■ STORED DATA:
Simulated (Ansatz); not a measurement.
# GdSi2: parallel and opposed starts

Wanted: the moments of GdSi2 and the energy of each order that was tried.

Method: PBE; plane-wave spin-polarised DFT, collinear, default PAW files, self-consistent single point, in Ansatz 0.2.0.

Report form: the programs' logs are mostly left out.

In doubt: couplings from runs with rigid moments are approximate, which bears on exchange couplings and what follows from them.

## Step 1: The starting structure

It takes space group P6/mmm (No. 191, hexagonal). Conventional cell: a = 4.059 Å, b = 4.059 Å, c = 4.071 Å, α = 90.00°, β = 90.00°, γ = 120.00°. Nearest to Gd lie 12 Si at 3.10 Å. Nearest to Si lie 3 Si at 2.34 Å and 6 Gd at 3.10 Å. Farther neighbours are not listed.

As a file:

■ WORK ITEM: All of the data above should be output exactly.

■ REPLY:
Simulated (Ansatz); not a measurement.
# GdSi2: parallel and opposed starts

Wanted: the moments of GdSi2 and the energy of each order that was tried.

Method: PBE; plane-wave spin-polarised DFT, collinear, default PAW files, self-consistent single point, in Ansatz 0.2.0.

Report form: the programs' logs are mostly left out.

In doubt: couplings from runs with rigid moments are approximate, which bears on exchange couplings and what follows from them.

## Step 1: The starting structure

It takes space group P6/mmm (No. 191, hexagonal). Conventional cell: a = 4.059 Å, b = 4.059 Å, c = 4.071 Å, α = 90.00°, β = 90.00°, γ = 120.00°. Nearest to Gd lie 12 Si at 3.10 Å. Nearest to Si lie 3 Si at 2.34 Å and 6 Gd at 3.10 Å. Farther neighbours are not listed.

As a file:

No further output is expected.